- **Recorded information**:
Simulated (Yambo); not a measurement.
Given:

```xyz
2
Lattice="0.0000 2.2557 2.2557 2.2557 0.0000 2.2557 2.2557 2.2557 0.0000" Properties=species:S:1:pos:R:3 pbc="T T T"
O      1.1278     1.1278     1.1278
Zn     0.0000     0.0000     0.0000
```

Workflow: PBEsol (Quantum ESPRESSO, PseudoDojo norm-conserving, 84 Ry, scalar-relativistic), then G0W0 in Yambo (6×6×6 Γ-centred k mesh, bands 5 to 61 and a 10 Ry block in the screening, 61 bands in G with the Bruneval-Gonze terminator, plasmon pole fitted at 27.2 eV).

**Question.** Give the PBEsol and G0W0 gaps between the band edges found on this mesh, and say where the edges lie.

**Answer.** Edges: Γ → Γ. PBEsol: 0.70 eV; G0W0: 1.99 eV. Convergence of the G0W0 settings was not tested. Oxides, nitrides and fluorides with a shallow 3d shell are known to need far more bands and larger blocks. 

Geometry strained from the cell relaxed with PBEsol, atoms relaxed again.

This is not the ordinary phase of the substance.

- **Exercise**: Reproduce the entries above exactly, starting at their first line and finishing with the line that contains "Geometry strained from".

- **Reply**:
Simulated (Yambo); not a measurement.
Given:

```xyz
2
Lattice="0.0000 2.2557 2.2557 2.2557 0.0000 2.2557 2.2557 2.2557 0.0000" Properties=species:S:1:pos:R:3 pbc="T T T"
O      1.1278     1.1278     1.1278
Zn     0.0000     0.0000     0.0000
```

Workflow: PBEsol (Quantum ESPRESSO, PseudoDojo norm-conserving, 84 Ry, scalar-relativistic), then G0W0 in Yambo (6×6×6 Γ-centred k mesh, bands 5 to 61 and a 10 Ry block in the screening, 61 bands in G with the Bruneval-Gonze terminator, plasmon pole fitted at 27.2 eV).

**Question.** Give the PBEsol and G0W0 gaps between the band edges found on this mesh, and say where the edges lie.

**Answer.** Edges: Γ → Γ. PBEsol: 0.70 eV; G0W0: 1.99 eV. Convergence of the G0W0 settings was not tested. Oxides, nitrides and fluorides with a shallow 3d shell are known to need far more bands and larger blocks. 

Geometry strained from the cell relaxed with PBEsol, atoms relaxed again.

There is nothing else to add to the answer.